*** Dataset extract ***

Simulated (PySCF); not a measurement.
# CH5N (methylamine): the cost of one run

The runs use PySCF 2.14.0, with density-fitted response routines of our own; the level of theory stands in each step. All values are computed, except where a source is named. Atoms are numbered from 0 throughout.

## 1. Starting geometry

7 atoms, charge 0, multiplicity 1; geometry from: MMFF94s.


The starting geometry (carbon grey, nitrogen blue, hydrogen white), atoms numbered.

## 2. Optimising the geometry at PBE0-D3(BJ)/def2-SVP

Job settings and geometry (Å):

*** End of Dataset extract ***

- _Brief_:
Reproduce the full listing word for word.

- _Response area_:
Simulated (PySCF); not a measurement.
# CH5N (methylamine): the cost of one run

The runs use PySCF 2.14.0, with density-fitted response routines of our own; the level of theory stands in each step. All values are computed, except where a source is named. Atoms are numbered from 0 throughout.

## 1. Starting geometry

7 atoms, charge 0, multiplicity 1; geometry from: MMFF94s.


The starting geometry (carbon grey, nitrogen blue, hydrogen white), atoms numbered.

## 2. Optimising the geometry at PBE0-D3(BJ)/def2-SVP

Job settings and geometry (Å):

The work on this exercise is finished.